DATA RECORDS >>
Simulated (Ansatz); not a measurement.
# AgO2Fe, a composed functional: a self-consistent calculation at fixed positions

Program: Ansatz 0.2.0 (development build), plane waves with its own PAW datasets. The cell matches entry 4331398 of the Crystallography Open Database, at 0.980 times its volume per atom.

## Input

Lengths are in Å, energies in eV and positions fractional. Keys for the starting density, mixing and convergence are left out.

ASSIGNED TASK >> Exactly reproduce the entries in their entirety.

WRITTEN SOLUTION >>
Simulated (Ansatz); not a measurement.
# AgO2Fe, a composed functional: a self-consistent calculation at fixed positions

Program: Ansatz 0.2.0 (development build), plane waves with its own PAW datasets. The cell matches entry 4331398 of the Crystallography Open Database, at 0.980 times its volume per atom.

## Input

Lengths are in Å, energies in eV and positions fractional. Keys for the starting density, mixing and convergence are left out.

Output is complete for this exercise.